Work order: Repeat the whole listing exactly as written.

= Beginning of Section =

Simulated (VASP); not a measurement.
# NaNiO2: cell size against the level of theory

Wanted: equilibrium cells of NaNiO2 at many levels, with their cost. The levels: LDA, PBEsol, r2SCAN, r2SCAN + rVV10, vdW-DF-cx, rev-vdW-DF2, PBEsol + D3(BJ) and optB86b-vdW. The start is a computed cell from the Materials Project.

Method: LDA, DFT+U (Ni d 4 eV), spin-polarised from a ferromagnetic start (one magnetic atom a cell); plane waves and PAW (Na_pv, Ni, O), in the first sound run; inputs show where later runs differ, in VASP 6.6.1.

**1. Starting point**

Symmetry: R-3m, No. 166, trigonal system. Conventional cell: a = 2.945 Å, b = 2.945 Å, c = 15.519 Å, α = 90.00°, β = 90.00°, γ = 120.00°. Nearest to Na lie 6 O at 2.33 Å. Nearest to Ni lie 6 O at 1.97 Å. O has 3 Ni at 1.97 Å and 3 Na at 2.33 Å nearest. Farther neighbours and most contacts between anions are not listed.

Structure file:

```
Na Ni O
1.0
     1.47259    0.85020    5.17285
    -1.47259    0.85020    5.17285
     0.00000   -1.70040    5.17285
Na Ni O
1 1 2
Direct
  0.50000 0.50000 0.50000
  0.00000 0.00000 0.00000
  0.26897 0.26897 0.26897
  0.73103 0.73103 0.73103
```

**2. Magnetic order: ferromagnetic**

= End of Section =

Task answer:
Simulated (VASP); not a measurement.
# NaNiO2: cell size against the level of theory

Wanted: equilibrium cells of NaNiO2 at many levels, with their cost. The levels: LDA, PBEsol, r2SCAN, r2SCAN + rVV10, vdW-DF-cx, rev-vdW-DF2, PBEsol + D3(BJ) and optB86b-vdW. The start is a computed cell from the Materials Project.

Method: LDA, DFT+U (Ni d 4 eV), spin-polarised from a ferromagnetic start (one magnetic atom a cell); plane waves and PAW (Na_pv, Ni, O), in the first sound run; inputs show where later runs differ, in VASP 6.6.1.

**1. Starting point**

Symmetry: R-3m, No. 166, trigonal system. Conventional cell: a = 2.945 Å, b = 2.945 Å, c = 15.519 Å, α = 90.00°, β = 90.00°, γ = 120.00°. Nearest to Na lie 6 O at 2.33 Å. Nearest to Ni lie 6 O at 1.97 Å. O has 3 Ni at 1.97 Å and 3 Na at 2.33 Å nearest. Farther neighbours and most contacts between anions are not listed.

Structure file:

```
Na Ni O
1.0
     1.47259    0.85020    5.17285
    -1.47259    0.85020    5.17285
     0.00000   -1.70040    5.17285
Na Ni O
1 1 2
Direct
  0.50000 0.50000 0.50000
  0.00000 0.00000 0.00000
  0.26897 0.26897 0.26897
  0.73103 0.73103 0.73103
```

**2. Magnetic order: ferromagnetic**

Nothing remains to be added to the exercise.